Assigned task.
Repeat the whole listing exactly, leaving nothing out.

Recorded data.
= Beginning of Section =
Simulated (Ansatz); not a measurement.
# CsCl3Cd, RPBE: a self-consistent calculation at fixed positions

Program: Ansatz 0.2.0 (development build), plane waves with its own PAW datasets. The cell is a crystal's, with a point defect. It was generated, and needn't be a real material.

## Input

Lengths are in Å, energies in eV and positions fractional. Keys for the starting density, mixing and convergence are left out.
= End of Section =

Task response.
Simulated (Ansatz); not a measurement.
# CsCl3Cd, RPBE: a self-consistent calculation at fixed positions

Program: Ansatz 0.2.0 (development build), plane waves with its own PAW datasets. The cell is a crystal's, with a point defect. It was generated, and needn't be a real material.

## Input

Lengths are in Å, energies in eV and positions fractional. Keys for the starting density, mixing and convergence are left out.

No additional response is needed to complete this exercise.